--- Required action ---
Send back the whole listing untouched.

--- Input data ---
▬▬▬▬▬▬
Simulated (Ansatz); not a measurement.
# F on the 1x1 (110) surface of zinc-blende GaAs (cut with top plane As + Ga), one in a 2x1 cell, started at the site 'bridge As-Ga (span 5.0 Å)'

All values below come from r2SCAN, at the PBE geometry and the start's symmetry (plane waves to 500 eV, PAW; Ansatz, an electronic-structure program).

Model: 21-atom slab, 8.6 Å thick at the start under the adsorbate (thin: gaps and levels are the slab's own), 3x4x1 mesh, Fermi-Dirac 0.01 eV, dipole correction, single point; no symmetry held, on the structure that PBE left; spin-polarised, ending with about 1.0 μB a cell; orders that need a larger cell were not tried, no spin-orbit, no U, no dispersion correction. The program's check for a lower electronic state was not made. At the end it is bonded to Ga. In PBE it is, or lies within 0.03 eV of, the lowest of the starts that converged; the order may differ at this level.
▬▬▬▬▬▬

--- Response box ---
Simulated (Ansatz); not a measurement.
# F on the 1x1 (110) surface of zinc-blende GaAs (cut with top plane As + Ga), one in a 2x1 cell, started at the site 'bridge As-Ga (span 5.0 Å)'

All values below come from r2SCAN, at the PBE geometry and the start's symmetry (plane waves to 500 eV, PAW; Ansatz, an electronic-structure program).

Model: 21-atom slab, 8.6 Å thick at the start under the adsorbate (thin: gaps and levels are the slab's own), 3x4x1 mesh, Fermi-Dirac 0.01 eV, dipole correction, single point; no symmetry held, on the structure that PBE left; spin-polarised, ending with about 1.0 μB a cell; orders that need a larger cell were not tried, no spin-orbit, no U, no dispersion correction. The program's check for a lower electronic state was not made. At the end it is bonded to Ga. In PBE it is, or lies within 0.03 eV of, the lowest of the starts that converged; the order may differ at this level.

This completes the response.